==================================================
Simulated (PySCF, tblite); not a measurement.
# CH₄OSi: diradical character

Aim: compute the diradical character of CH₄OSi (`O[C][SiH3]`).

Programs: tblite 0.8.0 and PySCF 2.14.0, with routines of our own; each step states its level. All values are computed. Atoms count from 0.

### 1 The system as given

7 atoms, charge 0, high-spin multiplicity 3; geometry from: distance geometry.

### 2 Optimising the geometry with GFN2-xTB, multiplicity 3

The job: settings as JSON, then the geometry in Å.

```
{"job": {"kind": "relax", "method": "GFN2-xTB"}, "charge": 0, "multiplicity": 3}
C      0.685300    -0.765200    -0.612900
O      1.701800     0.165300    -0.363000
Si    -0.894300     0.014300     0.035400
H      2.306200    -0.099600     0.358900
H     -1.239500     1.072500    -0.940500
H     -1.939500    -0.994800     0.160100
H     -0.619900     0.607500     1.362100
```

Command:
==================================================

BRIEF: Copy the lines above exactly, from the very first through the one containing "### 2 Optimising", and include no other line.

PROBLEM SOLUTION:
Simulated (PySCF, tblite); not a measurement.
# CH₄OSi: diradical character

Aim: compute the diradical character of CH₄OSi (`O[C][SiH3]`).

Programs: tblite 0.8.0 and PySCF 2.14.0, with routines of our own; each step states its level. All values are computed. Atoms count from 0.

### 1 The system as given

7 atoms, charge 0, high-spin multiplicity 3; geometry from: distance geometry.

### 2 Optimising the geometry with GFN2-xTB, multiplicity 3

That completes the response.